**REQUIREMENT**
Reproduce, character for character, the entries from their opening line through the line with "Program: VASP 6.6.1.".

..........

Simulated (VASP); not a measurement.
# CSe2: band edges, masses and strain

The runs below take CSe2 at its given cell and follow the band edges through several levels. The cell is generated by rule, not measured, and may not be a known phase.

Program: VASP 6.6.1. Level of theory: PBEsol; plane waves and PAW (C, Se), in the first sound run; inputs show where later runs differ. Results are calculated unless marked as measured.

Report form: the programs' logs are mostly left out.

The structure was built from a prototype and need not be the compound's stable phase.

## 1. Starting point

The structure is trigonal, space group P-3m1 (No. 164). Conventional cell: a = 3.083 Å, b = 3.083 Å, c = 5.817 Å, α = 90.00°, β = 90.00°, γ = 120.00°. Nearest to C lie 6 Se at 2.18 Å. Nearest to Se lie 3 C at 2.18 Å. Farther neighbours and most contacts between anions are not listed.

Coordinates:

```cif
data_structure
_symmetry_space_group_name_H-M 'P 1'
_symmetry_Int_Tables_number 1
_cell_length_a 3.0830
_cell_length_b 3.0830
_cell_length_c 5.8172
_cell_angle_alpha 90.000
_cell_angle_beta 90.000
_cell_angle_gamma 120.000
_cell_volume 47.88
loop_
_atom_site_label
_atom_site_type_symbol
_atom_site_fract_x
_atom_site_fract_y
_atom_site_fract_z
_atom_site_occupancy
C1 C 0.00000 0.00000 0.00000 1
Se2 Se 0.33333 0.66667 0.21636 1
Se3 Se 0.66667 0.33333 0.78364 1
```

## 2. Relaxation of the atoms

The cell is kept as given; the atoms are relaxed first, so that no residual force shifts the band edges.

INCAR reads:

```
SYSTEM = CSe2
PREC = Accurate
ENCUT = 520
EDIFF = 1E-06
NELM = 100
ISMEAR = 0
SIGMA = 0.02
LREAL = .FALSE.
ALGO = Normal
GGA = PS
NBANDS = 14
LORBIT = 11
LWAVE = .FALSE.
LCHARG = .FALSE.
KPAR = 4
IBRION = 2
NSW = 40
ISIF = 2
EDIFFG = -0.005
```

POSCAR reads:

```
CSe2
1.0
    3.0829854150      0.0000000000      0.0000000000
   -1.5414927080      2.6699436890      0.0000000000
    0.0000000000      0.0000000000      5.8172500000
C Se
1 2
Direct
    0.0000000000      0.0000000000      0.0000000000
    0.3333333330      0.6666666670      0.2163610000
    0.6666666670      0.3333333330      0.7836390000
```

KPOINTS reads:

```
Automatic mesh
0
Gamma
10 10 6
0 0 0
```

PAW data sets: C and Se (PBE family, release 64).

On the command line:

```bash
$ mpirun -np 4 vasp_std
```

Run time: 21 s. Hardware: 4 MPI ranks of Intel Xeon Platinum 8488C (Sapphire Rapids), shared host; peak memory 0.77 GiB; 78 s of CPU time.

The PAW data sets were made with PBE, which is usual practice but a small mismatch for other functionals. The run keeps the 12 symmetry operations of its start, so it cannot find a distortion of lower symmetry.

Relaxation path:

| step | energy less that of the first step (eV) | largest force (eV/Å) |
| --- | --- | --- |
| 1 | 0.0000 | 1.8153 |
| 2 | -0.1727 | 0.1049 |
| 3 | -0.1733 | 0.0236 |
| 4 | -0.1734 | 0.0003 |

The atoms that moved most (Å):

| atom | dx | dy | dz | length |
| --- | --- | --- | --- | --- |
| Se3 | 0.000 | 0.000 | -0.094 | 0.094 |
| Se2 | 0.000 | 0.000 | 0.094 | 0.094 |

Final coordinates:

..........

**RESPONSE BOX**
Simulated (VASP); not a measurement.
# CSe2: band edges, masses and strain

The runs below take CSe2 at its given cell and follow the band edges through several levels. The cell is generated by rule, not measured, and may not be a known phase.

Program: VASP 6.6.1. Level of theory: PBEsol; plane waves and PAW (C, Se), in the first sound run; inputs show where later runs differ. Results are calculated unless marked as measured.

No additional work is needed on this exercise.